§ **Records provided**:
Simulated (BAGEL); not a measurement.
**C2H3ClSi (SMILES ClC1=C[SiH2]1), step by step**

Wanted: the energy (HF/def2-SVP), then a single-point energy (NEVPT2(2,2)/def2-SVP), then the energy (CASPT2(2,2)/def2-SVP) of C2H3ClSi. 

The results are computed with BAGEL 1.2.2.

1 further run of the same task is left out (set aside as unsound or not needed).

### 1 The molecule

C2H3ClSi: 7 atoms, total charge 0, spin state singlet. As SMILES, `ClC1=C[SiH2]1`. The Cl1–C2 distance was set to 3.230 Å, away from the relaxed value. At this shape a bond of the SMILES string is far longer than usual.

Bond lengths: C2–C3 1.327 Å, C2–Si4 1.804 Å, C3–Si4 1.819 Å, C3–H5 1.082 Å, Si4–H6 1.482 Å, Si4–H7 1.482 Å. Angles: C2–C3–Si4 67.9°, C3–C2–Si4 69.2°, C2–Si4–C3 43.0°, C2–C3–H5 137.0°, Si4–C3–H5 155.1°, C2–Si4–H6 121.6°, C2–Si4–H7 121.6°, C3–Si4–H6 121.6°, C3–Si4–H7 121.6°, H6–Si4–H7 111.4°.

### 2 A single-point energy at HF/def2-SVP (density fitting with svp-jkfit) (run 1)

§ **Brief**:
Please retype all of the data above exactly as it appears.

§ **Answer section**:
Simulated (BAGEL); not a measurement.
**C2H3ClSi (SMILES ClC1=C[SiH2]1), step by step**

Wanted: the energy (HF/def2-SVP), then a single-point energy (NEVPT2(2,2)/def2-SVP), then the energy (CASPT2(2,2)/def2-SVP) of C2H3ClSi. 

The results are computed with BAGEL 1.2.2.

1 further run of the same task is left out (set aside as unsound or not needed).

### 1 The molecule

C2H3ClSi: 7 atoms, total charge 0, spin state singlet. As SMILES, `ClC1=C[SiH2]1`. The Cl1–C2 distance was set to 3.230 Å, away from the relaxed value. At this shape a bond of the SMILES string is far longer than usual.

Bond lengths: C2–C3 1.327 Å, C2–Si4 1.804 Å, C3–Si4 1.819 Å, C3–H5 1.082 Å, Si4–H6 1.482 Å, Si4–H7 1.482 Å. Angles: C2–C3–Si4 67.9°, C3–C2–Si4 69.2°, C2–Si4–C3 43.0°, C2–C3–H5 137.0°, Si4–C3–H5 155.1°, C2–Si4–H6 121.6°, C2–Si4–H7 121.6°, C3–Si4–H6 121.6°, C3–Si4–H7 121.6°, H6–Si4–H7 111.4°.

### 2 A single-point energy at HF/def2-SVP (density fitting with svp-jkfit) (run 1)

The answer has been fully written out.